::::::

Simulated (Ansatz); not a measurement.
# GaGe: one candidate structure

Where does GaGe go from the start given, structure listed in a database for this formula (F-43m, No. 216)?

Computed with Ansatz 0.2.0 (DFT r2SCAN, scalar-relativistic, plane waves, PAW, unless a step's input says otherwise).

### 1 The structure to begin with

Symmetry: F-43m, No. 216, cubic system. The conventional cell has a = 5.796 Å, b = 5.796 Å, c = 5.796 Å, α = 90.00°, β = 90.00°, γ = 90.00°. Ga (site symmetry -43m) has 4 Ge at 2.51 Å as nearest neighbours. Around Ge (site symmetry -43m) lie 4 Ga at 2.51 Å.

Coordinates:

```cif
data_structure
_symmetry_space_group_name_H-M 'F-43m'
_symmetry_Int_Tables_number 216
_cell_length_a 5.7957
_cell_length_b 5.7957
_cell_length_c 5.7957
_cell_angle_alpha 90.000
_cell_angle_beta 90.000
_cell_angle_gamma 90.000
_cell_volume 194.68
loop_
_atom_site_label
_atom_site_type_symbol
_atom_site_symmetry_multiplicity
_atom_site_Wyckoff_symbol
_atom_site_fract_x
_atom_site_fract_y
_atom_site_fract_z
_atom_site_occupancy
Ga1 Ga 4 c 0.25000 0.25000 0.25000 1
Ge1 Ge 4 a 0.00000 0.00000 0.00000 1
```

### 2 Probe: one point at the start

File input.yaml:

::::::

• **REQUIREMENT**: Reproduce word for word the material above, starting with the line that has "Computed with Ansatz" and stopping after the line that has "### 2 Probe: one point at the start".

• **ANSWER AREA**:
Computed with Ansatz 0.2.0 (DFT r2SCAN, scalar-relativistic, plane waves, PAW, unless a step's input says otherwise).

### 1 The structure to begin with

Symmetry: F-43m, No. 216, cubic system. The conventional cell has a = 5.796 Å, b = 5.796 Å, c = 5.796 Å, α = 90.00°, β = 90.00°, γ = 90.00°. Ga (site symmetry -43m) has 4 Ge at 2.51 Å as nearest neighbours. Around Ge (site symmetry -43m) lie 4 Ga at 2.51 Å.

Coordinates:

```cif
data_structure
_symmetry_space_group_name_H-M 'F-43m'
_symmetry_Int_Tables_number 216
_cell_length_a 5.7957
_cell_length_b 5.7957
_cell_length_c 5.7957
_cell_angle_alpha 90.000
_cell_angle_beta 90.000
_cell_angle_gamma 90.000
_cell_volume 194.68
loop_
_atom_site_label
_atom_site_type_symbol
_atom_site_symmetry_multiplicity
_atom_site_Wyckoff_symbol
_atom_site_fract_x
_atom_site_fract_y
_atom_site_fract_z
_atom_site_occupancy
Ga1 Ga 4 c 0.25000 0.25000 0.25000 1
Ge1 Ge 4 a 0.00000 0.00000 0.00000 1
```

### 2 Probe: one point at the start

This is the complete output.